INFORMATION PROVIDED:
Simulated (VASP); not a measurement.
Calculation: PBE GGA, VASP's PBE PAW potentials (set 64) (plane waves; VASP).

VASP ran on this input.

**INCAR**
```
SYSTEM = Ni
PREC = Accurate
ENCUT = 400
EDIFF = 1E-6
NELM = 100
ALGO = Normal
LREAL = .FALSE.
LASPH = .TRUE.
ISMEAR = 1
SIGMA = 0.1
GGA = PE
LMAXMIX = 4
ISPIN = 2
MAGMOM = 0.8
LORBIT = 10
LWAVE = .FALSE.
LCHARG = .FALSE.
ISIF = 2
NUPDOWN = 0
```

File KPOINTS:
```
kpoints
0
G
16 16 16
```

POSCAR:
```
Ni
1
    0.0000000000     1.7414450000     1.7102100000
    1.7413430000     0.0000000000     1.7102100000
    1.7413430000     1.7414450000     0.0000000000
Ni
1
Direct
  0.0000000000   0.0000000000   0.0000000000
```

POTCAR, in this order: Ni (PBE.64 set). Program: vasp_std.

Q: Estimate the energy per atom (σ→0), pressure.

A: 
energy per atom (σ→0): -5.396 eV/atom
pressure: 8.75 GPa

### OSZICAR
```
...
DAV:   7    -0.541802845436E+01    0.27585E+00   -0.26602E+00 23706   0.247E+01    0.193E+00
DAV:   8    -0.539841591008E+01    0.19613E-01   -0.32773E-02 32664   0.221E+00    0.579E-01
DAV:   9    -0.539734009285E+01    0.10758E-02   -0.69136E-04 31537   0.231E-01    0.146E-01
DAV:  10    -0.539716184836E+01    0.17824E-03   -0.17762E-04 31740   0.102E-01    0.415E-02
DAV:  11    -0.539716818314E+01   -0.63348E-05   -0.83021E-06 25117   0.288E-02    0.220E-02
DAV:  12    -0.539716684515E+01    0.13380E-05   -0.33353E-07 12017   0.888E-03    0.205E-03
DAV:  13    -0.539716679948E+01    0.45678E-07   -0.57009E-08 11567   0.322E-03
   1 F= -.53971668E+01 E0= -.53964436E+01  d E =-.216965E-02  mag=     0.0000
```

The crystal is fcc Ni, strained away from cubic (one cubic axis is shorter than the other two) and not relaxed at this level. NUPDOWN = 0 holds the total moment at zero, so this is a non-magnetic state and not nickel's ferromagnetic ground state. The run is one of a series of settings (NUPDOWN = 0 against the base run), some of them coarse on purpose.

TASK ITEM:
When you retype the data above, start at its first line, stop after the line containing "POTCAR, in this", and leave out everything else.

YOUR SOLUTION:
Simulated (VASP); not a measurement.
Calculation: PBE GGA, VASP's PBE PAW potentials (set 64) (plane waves; VASP).

VASP ran on this input.

**INCAR**
```
SYSTEM = Ni
PREC = Accurate
ENCUT = 400
EDIFF = 1E-6
NELM = 100
ALGO = Normal
LREAL = .FALSE.
LASPH = .TRUE.
ISMEAR = 1
SIGMA = 0.1
GGA = PE
LMAXMIX = 4
ISPIN = 2
MAGMOM = 0.8
LORBIT = 10
LWAVE = .FALSE.
LCHARG = .FALSE.
ISIF = 2
NUPDOWN = 0
```

File KPOINTS:
```
kpoints
0
G
16 16 16
```

POSCAR:
```
Ni
1
    0.0000000000     1.7414450000     1.7102100000
    1.7413430000     0.0000000000     1.7102100000
    1.7413430000     1.7414450000     0.0000000000
Ni
1
Direct
  0.0000000000   0.0000000000   0.0000000000
```

POTCAR, in this order: Ni (PBE.64 set). Program: vasp_std.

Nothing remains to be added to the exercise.